WORK INSTRUCTION:
From the first line of the material through the line containing "The species is", restate everything word for word and nothing more.

LISTED RECORDS:
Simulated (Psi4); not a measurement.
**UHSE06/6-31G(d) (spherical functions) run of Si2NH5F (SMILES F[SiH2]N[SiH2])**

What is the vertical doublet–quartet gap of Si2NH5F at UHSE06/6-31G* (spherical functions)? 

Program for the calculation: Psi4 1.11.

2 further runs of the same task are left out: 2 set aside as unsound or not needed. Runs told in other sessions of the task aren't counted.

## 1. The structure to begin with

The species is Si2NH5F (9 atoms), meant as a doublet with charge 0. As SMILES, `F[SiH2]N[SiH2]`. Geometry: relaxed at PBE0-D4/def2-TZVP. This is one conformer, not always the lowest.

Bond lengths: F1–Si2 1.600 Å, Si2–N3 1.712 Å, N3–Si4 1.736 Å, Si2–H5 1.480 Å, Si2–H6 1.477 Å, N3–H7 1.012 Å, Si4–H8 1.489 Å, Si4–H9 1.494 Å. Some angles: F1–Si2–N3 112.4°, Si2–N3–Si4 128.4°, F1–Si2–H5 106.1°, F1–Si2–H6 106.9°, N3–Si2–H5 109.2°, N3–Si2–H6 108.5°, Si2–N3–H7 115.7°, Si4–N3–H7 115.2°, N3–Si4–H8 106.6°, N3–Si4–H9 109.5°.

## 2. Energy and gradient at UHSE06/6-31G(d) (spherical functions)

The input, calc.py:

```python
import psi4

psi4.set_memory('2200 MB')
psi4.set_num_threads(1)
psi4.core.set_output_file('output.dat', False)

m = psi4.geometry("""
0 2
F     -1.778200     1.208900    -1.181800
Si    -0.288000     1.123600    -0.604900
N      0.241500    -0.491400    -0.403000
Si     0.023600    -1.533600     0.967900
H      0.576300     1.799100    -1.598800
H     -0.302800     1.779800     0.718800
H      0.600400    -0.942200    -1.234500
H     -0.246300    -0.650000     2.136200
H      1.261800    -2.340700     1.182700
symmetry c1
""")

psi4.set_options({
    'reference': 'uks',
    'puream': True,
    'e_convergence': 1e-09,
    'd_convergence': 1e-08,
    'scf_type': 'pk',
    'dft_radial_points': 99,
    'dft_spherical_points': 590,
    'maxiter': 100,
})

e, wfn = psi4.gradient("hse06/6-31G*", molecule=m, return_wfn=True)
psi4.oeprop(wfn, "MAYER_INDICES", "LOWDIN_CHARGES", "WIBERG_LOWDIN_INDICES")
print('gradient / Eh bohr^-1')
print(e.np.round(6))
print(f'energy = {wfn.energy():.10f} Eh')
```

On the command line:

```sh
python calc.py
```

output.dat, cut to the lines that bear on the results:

YOUR RESPONSE:
Simulated (Psi4); not a measurement.
**UHSE06/6-31G(d) (spherical functions) run of Si2NH5F (SMILES F[SiH2]N[SiH2])**

What is the vertical doublet–quartet gap of Si2NH5F at UHSE06/6-31G* (spherical functions)? 

Program for the calculation: Psi4 1.11.

2 further runs of the same task are left out: 2 set aside as unsound or not needed. Runs told in other sessions of the task aren't counted.

## 1. The structure to begin with

The species is Si2NH5F (9 atoms), meant as a doublet with charge 0. As SMILES, `F[SiH2]N[SiH2]`. Geometry: relaxed at PBE0-D4/def2-TZVP. This is one conformer, not always the lowest.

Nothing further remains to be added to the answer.